** Opening DATASET block **
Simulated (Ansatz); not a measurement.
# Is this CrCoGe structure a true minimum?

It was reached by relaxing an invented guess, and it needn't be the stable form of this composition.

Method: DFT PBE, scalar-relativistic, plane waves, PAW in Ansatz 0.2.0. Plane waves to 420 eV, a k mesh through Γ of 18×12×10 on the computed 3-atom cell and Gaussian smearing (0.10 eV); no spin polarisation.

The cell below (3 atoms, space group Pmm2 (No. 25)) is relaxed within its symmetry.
** Closing DATASET block **

◆ ASSIGNED TASK
Set down the whole of the material, exactly.

◆ WRITTEN ANSWER
Simulated (Ansatz); not a measurement.
# Is this CrCoGe structure a true minimum?

It was reached by relaxing an invented guess, and it needn't be the stable form of this composition.

Method: DFT PBE, scalar-relativistic, plane waves, PAW in Ansatz 0.2.0. Plane waves to 420 eV, a k mesh through Γ of 18×12×10 on the computed 3-atom cell and Gaussian smearing (0.10 eV); no spin polarisation.

The cell below (3 atoms, space group Pmm2 (No. 25)) is relaxed within its symmetry.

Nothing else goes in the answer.